#### Available data
******************************
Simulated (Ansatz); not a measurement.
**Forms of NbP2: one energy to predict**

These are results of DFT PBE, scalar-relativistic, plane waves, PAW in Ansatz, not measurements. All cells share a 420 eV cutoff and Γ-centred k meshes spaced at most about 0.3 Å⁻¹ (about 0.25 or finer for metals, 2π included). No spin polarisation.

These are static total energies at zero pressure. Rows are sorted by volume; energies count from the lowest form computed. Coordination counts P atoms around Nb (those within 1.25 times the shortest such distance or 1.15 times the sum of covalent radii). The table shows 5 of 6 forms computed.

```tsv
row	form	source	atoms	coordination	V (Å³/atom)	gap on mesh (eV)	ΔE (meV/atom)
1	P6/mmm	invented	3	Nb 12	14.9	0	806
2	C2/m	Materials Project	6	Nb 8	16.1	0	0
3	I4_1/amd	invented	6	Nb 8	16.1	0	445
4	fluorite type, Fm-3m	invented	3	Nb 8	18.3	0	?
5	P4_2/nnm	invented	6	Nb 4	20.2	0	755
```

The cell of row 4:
******************************

#### Exercise
Every entry must be retyped in full, exactly as given.

#### Response area
Simulated (Ansatz); not a measurement.
**Forms of NbP2: one energy to predict**

These are results of DFT PBE, scalar-relativistic, plane waves, PAW in Ansatz, not measurements. All cells share a 420 eV cutoff and Γ-centred k meshes spaced at most about 0.3 Å⁻¹ (about 0.25 or finer for metals, 2π included). No spin polarisation.

These are static total energies at zero pressure. Rows are sorted by volume; energies count from the lowest form computed. Coordination counts P atoms around Nb (those within 1.25 times the shortest such distance or 1.15 times the sum of covalent radii). The table shows 5 of 6 forms computed.

```tsv
row	form	source	atoms	coordination	V (Å³/atom)	gap on mesh (eV)	ΔE (meV/atom)
1	P6/mmm	invented	3	Nb 12	14.9	0	806
2	C2/m	Materials Project	6	Nb 8	16.1	0	0
3	I4_1/amd	invented	6	Nb 8	16.1	0	445
4	fluorite type, Fm-3m	invented	3	Nb 8	18.3	0	?
5	P4_2/nnm	invented	6	Nb 4	20.2	0	755
```

The cell of row 4:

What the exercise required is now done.